[Recorded information — start]

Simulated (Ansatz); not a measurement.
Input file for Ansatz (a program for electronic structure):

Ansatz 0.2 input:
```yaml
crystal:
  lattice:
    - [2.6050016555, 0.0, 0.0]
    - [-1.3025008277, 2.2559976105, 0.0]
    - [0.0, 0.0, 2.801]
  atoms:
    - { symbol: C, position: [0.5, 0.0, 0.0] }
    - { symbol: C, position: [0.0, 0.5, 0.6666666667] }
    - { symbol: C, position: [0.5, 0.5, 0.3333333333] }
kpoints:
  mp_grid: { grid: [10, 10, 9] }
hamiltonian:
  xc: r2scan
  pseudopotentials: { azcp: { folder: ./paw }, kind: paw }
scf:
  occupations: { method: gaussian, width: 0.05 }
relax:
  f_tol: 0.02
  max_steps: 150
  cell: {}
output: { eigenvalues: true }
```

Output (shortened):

[Recorded information — finish]

» Assignment: Please repeat the whole listing above, keeping every line exactly as it reads.

» Exercise solution:
Simulated (Ansatz); not a measurement.
Input file for Ansatz (a program for electronic structure):

Ansatz 0.2 input:
```yaml
crystal:
  lattice:
    - [2.6050016555, 0.0, 0.0]
    - [-1.3025008277, 2.2559976105, 0.0]
    - [0.0, 0.0, 2.801]
  atoms:
    - { symbol: C, position: [0.5, 0.0, 0.0] }
    - { symbol: C, position: [0.0, 0.5, 0.6666666667] }
    - { symbol: C, position: [0.5, 0.5, 0.3333333333] }
kpoints:
  mp_grid: { grid: [10, 10, 9] }
hamiltonian:
  xc: r2scan
  pseudopotentials: { azcp: { folder: ./paw }, kind: paw }
scf:
  occupations: { method: gaussian, width: 0.05 }
relax:
  f_tol: 0.02
  max_steps: 150
  cell: {}
output: { eigenvalues: true }
```

Output (shortened):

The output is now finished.